## WORK ITEM
Everything from the first line of the material below through the line containing "- Spin: not polarised" is to be printed exactly, and nothing more.

*** DATA SHOWN Section Begins ***

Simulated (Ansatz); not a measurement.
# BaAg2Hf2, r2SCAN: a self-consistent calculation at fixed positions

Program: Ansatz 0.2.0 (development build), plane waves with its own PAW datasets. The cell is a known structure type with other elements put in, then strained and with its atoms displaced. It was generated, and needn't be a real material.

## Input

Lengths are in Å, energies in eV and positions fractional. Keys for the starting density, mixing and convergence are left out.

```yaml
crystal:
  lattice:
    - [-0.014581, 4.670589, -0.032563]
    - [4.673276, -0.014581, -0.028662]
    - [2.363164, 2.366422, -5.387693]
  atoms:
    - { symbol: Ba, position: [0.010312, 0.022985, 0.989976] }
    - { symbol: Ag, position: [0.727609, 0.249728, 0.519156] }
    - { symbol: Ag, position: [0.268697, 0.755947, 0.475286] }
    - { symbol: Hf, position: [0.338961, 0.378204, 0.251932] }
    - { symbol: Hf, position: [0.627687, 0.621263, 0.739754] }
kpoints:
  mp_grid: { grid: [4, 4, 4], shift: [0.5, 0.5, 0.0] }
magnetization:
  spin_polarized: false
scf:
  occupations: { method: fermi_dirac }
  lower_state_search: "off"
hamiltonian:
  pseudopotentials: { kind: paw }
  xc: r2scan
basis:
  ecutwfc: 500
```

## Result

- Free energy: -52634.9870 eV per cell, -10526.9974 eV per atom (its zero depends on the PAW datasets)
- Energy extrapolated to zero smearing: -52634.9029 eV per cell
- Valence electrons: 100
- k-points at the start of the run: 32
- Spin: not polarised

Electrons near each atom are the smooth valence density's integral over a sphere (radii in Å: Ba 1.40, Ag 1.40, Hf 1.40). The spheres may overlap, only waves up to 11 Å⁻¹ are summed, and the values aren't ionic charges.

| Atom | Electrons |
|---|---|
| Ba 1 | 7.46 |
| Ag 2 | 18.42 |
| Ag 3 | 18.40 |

*** DATA SHOWN Section Ends ***

## RESULT
Simulated (Ansatz); not a measurement.
# BaAg2Hf2, r2SCAN: a self-consistent calculation at fixed positions

Program: Ansatz 0.2.0 (development build), plane waves with its own PAW datasets. The cell is a known structure type with other elements put in, then strained and with its atoms displaced. It was generated, and needn't be a real material.

## Input

Lengths are in Å, energies in eV and positions fractional. Keys for the starting density, mixing and convergence are left out.

```yaml
crystal:
  lattice:
    - [-0.014581, 4.670589, -0.032563]
    - [4.673276, -0.014581, -0.028662]
    - [2.363164, 2.366422, -5.387693]
  atoms:
    - { symbol: Ba, position: [0.010312, 0.022985, 0.989976] }
    - { symbol: Ag, position: [0.727609, 0.249728, 0.519156] }
    - { symbol: Ag, position: [0.268697, 0.755947, 0.475286] }
    - { symbol: Hf, position: [0.338961, 0.378204, 0.251932] }
    - { symbol: Hf, position: [0.627687, 0.621263, 0.739754] }
kpoints:
  mp_grid: { grid: [4, 4, 4], shift: [0.5, 0.5, 0.0] }
magnetization:
  spin_polarized: false
scf:
  occupations: { method: fermi_dirac }
  lower_state_search: "off"
hamiltonian:
  pseudopotentials: { kind: paw }
  xc: r2scan
basis:
  ecutwfc: 500
```

## Result

- Free energy: -52634.9870 eV per cell, -10526.9974 eV per atom (its zero depends on the PAW datasets)
- Energy extrapolated to zero smearing: -52634.9029 eV per cell
- Valence electrons: 100
- k-points at the start of the run: 32
- Spin: not polarised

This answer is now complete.